WORK ORDER:
Starting with the opening line of the material, restate every line word for word, and end on the line containing "-1.3 | 224.1 |".

DATA EXTRACTS START
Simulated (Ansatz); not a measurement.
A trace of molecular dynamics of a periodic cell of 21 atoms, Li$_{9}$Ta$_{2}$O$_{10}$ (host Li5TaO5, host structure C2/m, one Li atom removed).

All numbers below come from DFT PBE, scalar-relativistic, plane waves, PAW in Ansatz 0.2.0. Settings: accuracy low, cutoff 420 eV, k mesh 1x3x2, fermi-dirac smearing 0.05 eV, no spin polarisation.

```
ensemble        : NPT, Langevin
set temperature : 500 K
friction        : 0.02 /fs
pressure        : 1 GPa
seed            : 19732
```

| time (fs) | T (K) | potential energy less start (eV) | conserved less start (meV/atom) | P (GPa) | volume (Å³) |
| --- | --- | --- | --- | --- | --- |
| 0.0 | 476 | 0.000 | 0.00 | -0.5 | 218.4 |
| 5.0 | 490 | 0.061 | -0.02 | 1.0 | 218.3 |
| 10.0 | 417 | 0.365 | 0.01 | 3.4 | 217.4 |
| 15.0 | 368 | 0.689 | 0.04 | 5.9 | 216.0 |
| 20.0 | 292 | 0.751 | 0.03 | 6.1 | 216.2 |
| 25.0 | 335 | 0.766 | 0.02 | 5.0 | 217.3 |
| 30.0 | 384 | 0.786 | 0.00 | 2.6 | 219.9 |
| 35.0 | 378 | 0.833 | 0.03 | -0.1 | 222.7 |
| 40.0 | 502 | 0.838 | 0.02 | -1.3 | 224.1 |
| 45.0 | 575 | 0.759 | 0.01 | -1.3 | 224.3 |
DATA EXTRACTS END

ANSWER SECTION:
Simulated (Ansatz); not a measurement.
A trace of molecular dynamics of a periodic cell of 21 atoms, Li$_{9}$Ta$_{2}$O$_{10}$ (host Li5TaO5, host structure C2/m, one Li atom removed).

All numbers below come from DFT PBE, scalar-relativistic, plane waves, PAW in Ansatz 0.2.0. Settings: accuracy low, cutoff 420 eV, k mesh 1x3x2, fermi-dirac smearing 0.05 eV, no spin polarisation.

```
ensemble        : NPT, Langevin
set temperature : 500 K
friction        : 0.02 /fs
pressure        : 1 GPa
seed            : 19732
```

| time (fs) | T (K) | potential energy less start (eV) | conserved less start (meV/atom) | P (GPa) | volume (Å³) |
| --- | --- | --- | --- | --- | --- |
| 0.0 | 476 | 0.000 | 0.00 | -0.5 | 218.4 |
| 5.0 | 490 | 0.061 | -0.02 | 1.0 | 218.3 |
| 10.0 | 417 | 0.365 | 0.01 | 3.4 | 217.4 |
| 15.0 | 368 | 0.689 | 0.04 | 5.9 | 216.0 |
| 20.0 | 292 | 0.751 | 0.03 | 6.1 | 216.2 |
| 25.0 | 335 | 0.766 | 0.02 | 5.0 | 217.3 |
| 30.0 | 384 | 0.786 | 0.00 | 2.6 | 219.9 |
| 35.0 | 378 | 0.833 | 0.03 | -0.1 | 222.7 |
| 40.0 | 502 | 0.838 | 0.02 | -1.3 | 224.1 |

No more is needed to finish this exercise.